══════════
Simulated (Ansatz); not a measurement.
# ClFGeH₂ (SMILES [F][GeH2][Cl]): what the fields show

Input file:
══════════

(WORK REQUEST): Reproduce the data in its entirety, matching each character.

(EXERCISE ANSWER):
Simulated (Ansatz); not a measurement.
# ClFGeH₂ (SMILES [F][GeH2][Cl]): what the fields show

Input file:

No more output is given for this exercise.